Work task: Output, please, exactly those lines of the listing that come before the line with "from the codes.", along with that line itself.

Exercise data:
■ ■ ■ ■ ■ ■ ■

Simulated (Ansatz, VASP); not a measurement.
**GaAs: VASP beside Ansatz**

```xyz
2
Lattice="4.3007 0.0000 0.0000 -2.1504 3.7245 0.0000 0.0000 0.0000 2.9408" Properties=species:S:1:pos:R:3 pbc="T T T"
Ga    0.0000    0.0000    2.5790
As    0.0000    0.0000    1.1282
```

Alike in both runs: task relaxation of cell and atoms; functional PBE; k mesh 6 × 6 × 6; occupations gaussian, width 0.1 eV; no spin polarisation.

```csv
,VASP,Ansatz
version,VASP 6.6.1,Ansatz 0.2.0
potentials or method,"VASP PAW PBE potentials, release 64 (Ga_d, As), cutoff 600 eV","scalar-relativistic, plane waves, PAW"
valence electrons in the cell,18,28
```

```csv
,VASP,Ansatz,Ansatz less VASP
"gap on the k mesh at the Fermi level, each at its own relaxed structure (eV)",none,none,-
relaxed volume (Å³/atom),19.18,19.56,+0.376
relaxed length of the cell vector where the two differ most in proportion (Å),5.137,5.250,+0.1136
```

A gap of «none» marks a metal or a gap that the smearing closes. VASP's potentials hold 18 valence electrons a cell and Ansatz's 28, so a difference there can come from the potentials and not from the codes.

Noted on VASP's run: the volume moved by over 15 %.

■ ■ ■ ■ ■ ■ ■

Reply:
Simulated (Ansatz, VASP); not a measurement.
**GaAs: VASP beside Ansatz**

```xyz
2
Lattice="4.3007 0.0000 0.0000 -2.1504 3.7245 0.0000 0.0000 0.0000 2.9408" Properties=species:S:1:pos:R:3 pbc="T T T"
Ga    0.0000    0.0000    2.5790
As    0.0000    0.0000    1.1282
```

Alike in both runs: task relaxation of cell and atoms; functional PBE; k mesh 6 × 6 × 6; occupations gaussian, width 0.1 eV; no spin polarisation.

```csv
,VASP,Ansatz
version,VASP 6.6.1,Ansatz 0.2.0
potentials or method,"VASP PAW PBE potentials, release 64 (Ga_d, As), cutoff 600 eV","scalar-relativistic, plane waves, PAW"
valence electrons in the cell,18,28
```

```csv
,VASP,Ansatz,Ansatz less VASP
"gap on the k mesh at the Fermi level, each at its own relaxed structure (eV)",none,none,-
relaxed volume (Å³/atom),19.18,19.56,+0.376
relaxed length of the cell vector where the two differ most in proportion (Å),5.137,5.250,+0.1136
```

A gap of «none» marks a metal or a gap that the smearing closes. VASP's potentials hold 18 valence electrons a cell and Ansatz's 28, so a difference there can come from the potentials and not from the codes.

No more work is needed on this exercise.